Requirement:
Of the entries below, return only those lines from the line with "C1–C2 single; C2–C3" to the line with "### Write the SMILES.", exactly, both included.

Dataset content:
◇ ◇ ◇ ◇ ◇ ◇ ◇

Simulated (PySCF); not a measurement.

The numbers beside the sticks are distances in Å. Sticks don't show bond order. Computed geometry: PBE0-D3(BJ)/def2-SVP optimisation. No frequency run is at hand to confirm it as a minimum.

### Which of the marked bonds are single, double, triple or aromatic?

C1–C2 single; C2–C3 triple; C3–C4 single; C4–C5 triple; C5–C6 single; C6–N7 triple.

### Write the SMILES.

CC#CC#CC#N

◇ ◇ ◇ ◇ ◇ ◇ ◇

Response area:
C1–C2 single; C2–C3 triple; C3–C4 single; C4–C5 triple; C5–C6 single; C6–N7 triple.

### Write the SMILES.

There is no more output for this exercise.